● **Work task**:
Would you print every entry exactly as it appears?

━━━ Extracted records

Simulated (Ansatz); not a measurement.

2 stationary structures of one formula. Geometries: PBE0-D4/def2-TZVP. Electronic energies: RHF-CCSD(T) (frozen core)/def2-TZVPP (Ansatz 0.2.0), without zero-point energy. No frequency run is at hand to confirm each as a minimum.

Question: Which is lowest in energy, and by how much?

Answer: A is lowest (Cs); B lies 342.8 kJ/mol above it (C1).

━━━━━━

● **Task result**:
Simulated (Ansatz); not a measurement.

2 stationary structures of one formula. Geometries: PBE0-D4/def2-TZVP. Electronic energies: RHF-CCSD(T) (frozen core)/def2-TZVPP (Ansatz 0.2.0), without zero-point energy. No frequency run is at hand to confirm each as a minimum.

Question: Which is lowest in energy, and by how much?

Answer: A is lowest (Cs); B lies 342.8 kJ/mol above it (C1).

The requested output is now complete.